◆ **TASK ITEM**: Go through the data line by line from the top, retyping each exactly, and end with the line that contains "Over 5 steps".

◆ **INFORMATION GIVEN**:
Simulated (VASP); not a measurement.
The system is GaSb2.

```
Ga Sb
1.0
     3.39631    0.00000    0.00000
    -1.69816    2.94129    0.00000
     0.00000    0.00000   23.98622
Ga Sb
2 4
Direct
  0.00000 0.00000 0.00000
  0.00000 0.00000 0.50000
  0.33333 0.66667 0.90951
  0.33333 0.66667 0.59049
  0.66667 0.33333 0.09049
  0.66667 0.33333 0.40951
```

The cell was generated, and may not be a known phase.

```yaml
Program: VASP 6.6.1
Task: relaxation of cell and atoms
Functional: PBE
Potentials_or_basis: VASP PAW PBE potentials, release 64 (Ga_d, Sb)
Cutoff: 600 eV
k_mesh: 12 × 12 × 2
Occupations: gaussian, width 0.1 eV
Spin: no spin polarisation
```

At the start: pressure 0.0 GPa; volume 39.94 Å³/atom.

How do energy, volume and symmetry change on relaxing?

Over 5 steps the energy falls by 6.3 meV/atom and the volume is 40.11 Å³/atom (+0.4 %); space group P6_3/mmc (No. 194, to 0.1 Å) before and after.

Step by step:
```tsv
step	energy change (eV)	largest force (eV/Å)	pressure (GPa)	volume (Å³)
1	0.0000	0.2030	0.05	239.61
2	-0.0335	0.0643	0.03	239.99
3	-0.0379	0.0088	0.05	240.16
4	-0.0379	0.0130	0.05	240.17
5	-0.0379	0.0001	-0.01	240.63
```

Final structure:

◆ **ANSWER SPACE**:
Simulated (VASP); not a measurement.
The system is GaSb2.

```
Ga Sb
1.0
     3.39631    0.00000    0.00000
    -1.69816    2.94129    0.00000
     0.00000    0.00000   23.98622
Ga Sb
2 4
Direct
  0.00000 0.00000 0.00000
  0.00000 0.00000 0.50000
  0.33333 0.66667 0.90951
  0.33333 0.66667 0.59049
  0.66667 0.33333 0.09049
  0.66667 0.33333 0.40951
```

The cell was generated, and may not be a known phase.

```yaml
Program: VASP 6.6.1
Task: relaxation of cell and atoms
Functional: PBE
Potentials_or_basis: VASP PAW PBE potentials, release 64 (Ga_d, Sb)
Cutoff: 600 eV
k_mesh: 12 × 12 × 2
Occupations: gaussian, width 0.1 eV
Spin: no spin polarisation
```

At the start: pressure 0.0 GPa; volume 39.94 Å³/atom.

How do energy, volume and symmetry change on relaxing?

Over 5 steps the energy falls by 6.3 meV/atom and the volume is 40.11 Å³/atom (+0.4 %); space group P6_3/mmc (No. 194, to 0.1 Å) before and after.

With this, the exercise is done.